··· INFORMATION PROVIDED

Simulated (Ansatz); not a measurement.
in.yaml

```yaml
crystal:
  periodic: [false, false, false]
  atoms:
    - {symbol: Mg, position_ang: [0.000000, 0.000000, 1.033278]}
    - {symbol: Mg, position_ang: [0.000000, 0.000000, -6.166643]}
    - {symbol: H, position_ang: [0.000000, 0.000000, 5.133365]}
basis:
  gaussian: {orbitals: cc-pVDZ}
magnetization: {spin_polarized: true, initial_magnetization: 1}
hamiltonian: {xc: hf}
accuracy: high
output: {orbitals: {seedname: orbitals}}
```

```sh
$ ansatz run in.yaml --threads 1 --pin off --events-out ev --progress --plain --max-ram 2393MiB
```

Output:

······

Transcribe the material above in its entirety. Match it exactly.

Simulated (Ansatz); not a measurement.
in.yaml

```yaml
crystal:
  periodic: [false, false, false]
  atoms:
    - {symbol: Mg, position_ang: [0.000000, 0.000000, 1.033278]}
    - {symbol: Mg, position_ang: [0.000000, 0.000000, -6.166643]}
    - {symbol: H, position_ang: [0.000000, 0.000000, 5.133365]}
basis:
  gaussian: {orbitals: cc-pVDZ}
magnetization: {spin_polarized: true, initial_magnetization: 1}
hamiltonian: {xc: hf}
accuracy: high
output: {orbitals: {seedname: orbitals}}
```

```sh
$ ansatz run in.yaml --threads 1 --pin off --events-out ev --progress --plain --max-ram 2393MiB
```

Output:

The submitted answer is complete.